Records supplied.
┏━━

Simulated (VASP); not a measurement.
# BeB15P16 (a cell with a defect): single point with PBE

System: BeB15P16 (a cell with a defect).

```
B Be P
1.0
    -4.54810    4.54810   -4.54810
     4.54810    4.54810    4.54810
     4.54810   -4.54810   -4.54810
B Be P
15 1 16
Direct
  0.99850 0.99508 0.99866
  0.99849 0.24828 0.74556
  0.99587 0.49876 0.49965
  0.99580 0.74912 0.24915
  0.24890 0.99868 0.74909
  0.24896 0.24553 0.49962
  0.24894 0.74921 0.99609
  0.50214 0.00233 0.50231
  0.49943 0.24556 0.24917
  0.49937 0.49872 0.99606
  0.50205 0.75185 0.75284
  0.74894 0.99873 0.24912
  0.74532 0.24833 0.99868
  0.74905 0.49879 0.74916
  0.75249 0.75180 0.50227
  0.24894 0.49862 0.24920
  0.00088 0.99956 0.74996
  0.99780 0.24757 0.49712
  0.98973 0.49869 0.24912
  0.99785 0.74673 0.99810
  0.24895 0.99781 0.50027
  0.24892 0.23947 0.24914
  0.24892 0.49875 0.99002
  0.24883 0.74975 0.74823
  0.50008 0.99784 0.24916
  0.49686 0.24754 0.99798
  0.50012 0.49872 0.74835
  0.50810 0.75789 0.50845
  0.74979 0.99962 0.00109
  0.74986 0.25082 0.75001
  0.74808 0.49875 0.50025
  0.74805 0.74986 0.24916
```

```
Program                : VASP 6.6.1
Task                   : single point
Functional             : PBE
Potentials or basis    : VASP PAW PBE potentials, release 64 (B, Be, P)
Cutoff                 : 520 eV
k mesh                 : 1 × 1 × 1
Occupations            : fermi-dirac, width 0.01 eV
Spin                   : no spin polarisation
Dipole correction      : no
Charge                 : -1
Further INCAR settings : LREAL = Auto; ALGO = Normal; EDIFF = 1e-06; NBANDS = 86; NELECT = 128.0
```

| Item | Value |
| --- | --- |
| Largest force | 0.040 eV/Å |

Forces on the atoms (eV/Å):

┗━━

Work instruction. Once you find the line containing "0.040 eV/Å |", stop: reproduce exactly that line and every line of the data before it, and nothing else.

Expected answer.
Simulated (VASP); not a measurement.
# BeB15P16 (a cell with a defect): single point with PBE

System: BeB15P16 (a cell with a defect).

```
B Be P
1.0
    -4.54810    4.54810   -4.54810
     4.54810    4.54810    4.54810
     4.54810   -4.54810   -4.54810
B Be P
15 1 16
Direct
  0.99850 0.99508 0.99866
  0.99849 0.24828 0.74556
  0.99587 0.49876 0.49965
  0.99580 0.74912 0.24915
  0.24890 0.99868 0.74909
  0.24896 0.24553 0.49962
  0.24894 0.74921 0.99609
  0.50214 0.00233 0.50231
  0.49943 0.24556 0.24917
  0.49937 0.49872 0.99606
  0.50205 0.75185 0.75284
  0.74894 0.99873 0.24912
  0.74532 0.24833 0.99868
  0.74905 0.49879 0.74916
  0.75249 0.75180 0.50227
  0.24894 0.49862 0.24920
  0.00088 0.99956 0.74996
  0.99780 0.24757 0.49712
  0.98973 0.49869 0.24912
  0.99785 0.74673 0.99810
  0.24895 0.99781 0.50027
  0.24892 0.23947 0.24914
  0.24892 0.49875 0.99002
  0.24883 0.74975 0.74823
  0.50008 0.99784 0.24916
  0.49686 0.24754 0.99798
  0.50012 0.49872 0.74835
  0.50810 0.75789 0.50845
  0.74979 0.99962 0.00109
  0.74986 0.25082 0.75001
  0.74808 0.49875 0.50025
  0.74805 0.74986 0.24916
```

```
Program                : VASP 6.6.1
Task                   : single point
Functional             : PBE
Potentials or basis    : VASP PAW PBE potentials, release 64 (B, Be, P)
Cutoff                 : 520 eV
k mesh                 : 1 × 1 × 1
Occupations            : fermi-dirac, width 0.01 eV
Spin                   : no spin polarisation
Dipole correction      : no
Charge                 : -1
Further INCAR settings : LREAL = Auto; ALGO = Normal; EDIFF = 1e-06; NBANDS = 86; NELECT = 128.0
```

| Item | Value |
| --- | --- |
| Largest force | 0.040 eV/Å |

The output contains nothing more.